= EXTRACTED DATA =
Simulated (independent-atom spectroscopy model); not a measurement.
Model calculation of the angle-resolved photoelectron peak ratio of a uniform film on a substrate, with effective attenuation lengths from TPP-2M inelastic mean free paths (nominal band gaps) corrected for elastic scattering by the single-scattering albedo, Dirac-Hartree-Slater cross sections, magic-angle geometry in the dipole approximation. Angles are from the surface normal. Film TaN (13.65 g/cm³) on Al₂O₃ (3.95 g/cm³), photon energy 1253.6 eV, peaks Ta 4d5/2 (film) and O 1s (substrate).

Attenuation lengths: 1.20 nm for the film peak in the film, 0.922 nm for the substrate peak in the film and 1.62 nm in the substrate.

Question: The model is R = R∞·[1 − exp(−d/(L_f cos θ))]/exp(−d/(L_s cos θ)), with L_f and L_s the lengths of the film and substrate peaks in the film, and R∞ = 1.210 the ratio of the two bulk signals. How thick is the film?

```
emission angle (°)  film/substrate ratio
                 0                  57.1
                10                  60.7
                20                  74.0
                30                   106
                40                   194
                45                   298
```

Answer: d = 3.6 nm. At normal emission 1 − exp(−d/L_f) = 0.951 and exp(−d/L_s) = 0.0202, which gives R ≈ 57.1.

= REQUIRED ACTION =
Produce the lines from the top of the listing through the "Model calculation of" line exactly as they appear, with no additional output.

= TASK SOLUTION =
Simulated (independent-atom spectroscopy model); not a measurement.
Model calculation of the angle-resolved photoelectron peak ratio of a uniform film on a substrate, with effective attenuation lengths from TPP-2M inelastic mean free paths (nominal band gaps) corrected for elastic scattering by the single-scattering albedo, Dirac-Hartree-Slater cross sections, magic-angle geometry in the dipole approximation. Angles are from the surface normal. Film TaN (13.65 g/cm³) on Al₂O₃ (3.95 g/cm³), photon energy 1253.6 eV, peaks Ta 4d5/2 (film) and O 1s (substrate).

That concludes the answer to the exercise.